- **Assignment**
Retype exactly the lines below, beginning with the first and ending with the line where "### 1. Set-up" appears.

- **Data for review**
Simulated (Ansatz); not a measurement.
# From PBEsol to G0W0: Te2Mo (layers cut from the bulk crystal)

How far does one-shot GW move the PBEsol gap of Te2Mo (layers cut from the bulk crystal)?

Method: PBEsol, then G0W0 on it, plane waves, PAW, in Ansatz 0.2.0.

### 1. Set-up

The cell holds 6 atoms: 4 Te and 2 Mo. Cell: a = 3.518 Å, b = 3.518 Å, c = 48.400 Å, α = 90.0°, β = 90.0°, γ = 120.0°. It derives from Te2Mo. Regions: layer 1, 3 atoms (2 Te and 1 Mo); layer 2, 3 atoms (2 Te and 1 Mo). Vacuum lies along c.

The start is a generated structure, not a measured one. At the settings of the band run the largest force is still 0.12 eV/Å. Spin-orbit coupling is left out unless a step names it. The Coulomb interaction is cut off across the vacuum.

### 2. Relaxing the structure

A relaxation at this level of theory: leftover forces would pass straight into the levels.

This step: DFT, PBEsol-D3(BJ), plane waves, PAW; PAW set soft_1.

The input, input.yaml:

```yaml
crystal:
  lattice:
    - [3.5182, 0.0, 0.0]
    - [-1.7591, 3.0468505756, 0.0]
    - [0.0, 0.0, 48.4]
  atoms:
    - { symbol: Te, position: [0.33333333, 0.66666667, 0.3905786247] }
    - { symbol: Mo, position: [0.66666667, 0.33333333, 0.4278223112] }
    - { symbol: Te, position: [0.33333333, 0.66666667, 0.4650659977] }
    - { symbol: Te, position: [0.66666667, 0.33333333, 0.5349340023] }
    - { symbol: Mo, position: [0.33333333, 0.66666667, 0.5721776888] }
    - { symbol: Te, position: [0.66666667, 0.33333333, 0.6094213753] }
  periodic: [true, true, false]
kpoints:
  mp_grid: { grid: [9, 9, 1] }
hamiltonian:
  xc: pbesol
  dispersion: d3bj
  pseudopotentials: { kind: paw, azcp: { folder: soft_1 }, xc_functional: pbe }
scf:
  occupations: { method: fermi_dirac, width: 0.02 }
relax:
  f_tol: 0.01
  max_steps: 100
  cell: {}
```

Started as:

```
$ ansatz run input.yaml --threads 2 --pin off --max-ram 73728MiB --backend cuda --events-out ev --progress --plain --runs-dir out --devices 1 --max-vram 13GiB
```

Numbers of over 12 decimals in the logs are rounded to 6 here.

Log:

- **Your response**
Simulated (Ansatz); not a measurement.
# From PBEsol to G0W0: Te2Mo (layers cut from the bulk crystal)

How far does one-shot GW move the PBEsol gap of Te2Mo (layers cut from the bulk crystal)?

Method: PBEsol, then G0W0 on it, plane waves, PAW, in Ansatz 0.2.0.

### 1. Set-up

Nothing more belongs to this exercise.